● **DATA SECTION**:
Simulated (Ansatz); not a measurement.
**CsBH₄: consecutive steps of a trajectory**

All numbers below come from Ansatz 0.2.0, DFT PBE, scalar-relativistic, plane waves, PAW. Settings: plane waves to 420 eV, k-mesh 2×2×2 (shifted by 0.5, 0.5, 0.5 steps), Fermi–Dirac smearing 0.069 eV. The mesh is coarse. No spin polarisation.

● **REQUIREMENT**: Could you return the complete listing, word for word?

● **RESPONSE AREA**:
Simulated (Ansatz); not a measurement.
**CsBH₄: consecutive steps of a trajectory**

All numbers below come from Ansatz 0.2.0, DFT PBE, scalar-relativistic, plane waves, PAW. Settings: plane waves to 420 eV, k-mesh 2×2×2 (shifted by 0.5, 0.5, 0.5 steps), Fermi–Dirac smearing 0.069 eV. The mesh is coarse. No spin polarisation.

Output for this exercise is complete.